*** Input data ***
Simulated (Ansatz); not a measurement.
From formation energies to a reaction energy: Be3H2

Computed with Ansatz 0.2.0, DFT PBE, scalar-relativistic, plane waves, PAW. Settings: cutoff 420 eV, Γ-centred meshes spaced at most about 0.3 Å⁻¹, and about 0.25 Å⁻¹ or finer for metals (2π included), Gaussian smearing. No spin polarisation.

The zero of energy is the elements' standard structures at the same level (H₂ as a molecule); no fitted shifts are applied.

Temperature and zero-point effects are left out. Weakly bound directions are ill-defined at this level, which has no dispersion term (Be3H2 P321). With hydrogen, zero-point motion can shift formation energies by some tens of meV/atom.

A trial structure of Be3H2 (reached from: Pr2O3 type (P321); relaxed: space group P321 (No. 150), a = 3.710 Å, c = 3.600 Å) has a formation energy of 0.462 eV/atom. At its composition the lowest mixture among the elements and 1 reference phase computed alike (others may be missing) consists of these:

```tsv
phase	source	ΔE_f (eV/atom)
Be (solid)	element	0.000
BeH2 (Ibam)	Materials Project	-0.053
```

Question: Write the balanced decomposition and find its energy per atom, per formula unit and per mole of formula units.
***

*Activity*
Restate the entries above. Match them exactly.

*Reply*
Simulated (Ansatz); not a measurement.
From formation energies to a reaction energy: Be3H2

Computed with Ansatz 0.2.0, DFT PBE, scalar-relativistic, plane waves, PAW. Settings: cutoff 420 eV, Γ-centred meshes spaced at most about 0.3 Å⁻¹, and about 0.25 Å⁻¹ or finer for metals (2π included), Gaussian smearing. No spin polarisation.

The zero of energy is the elements' standard structures at the same level (H₂ as a molecule); no fitted shifts are applied.

Temperature and zero-point effects are left out. Weakly bound directions are ill-defined at this level, which has no dispersion term (Be3H2 P321). With hydrogen, zero-point motion can shift formation energies by some tens of meV/atom.

A trial structure of Be3H2 (reached from: Pr2O3 type (P321); relaxed: space group P321 (No. 150), a = 3.710 Å, c = 3.600 Å) has a formation energy of 0.462 eV/atom. At its composition the lowest mixture among the elements and 1 reference phase computed alike (others may be missing) consists of these:

```tsv
phase	source	ΔE_f (eV/atom)
Be (solid)	element	0.000
BeH2 (Ibam)	Materials Project	-0.053
```

Question: Write the balanced decomposition and find its energy per atom, per formula unit and per mole of formula units.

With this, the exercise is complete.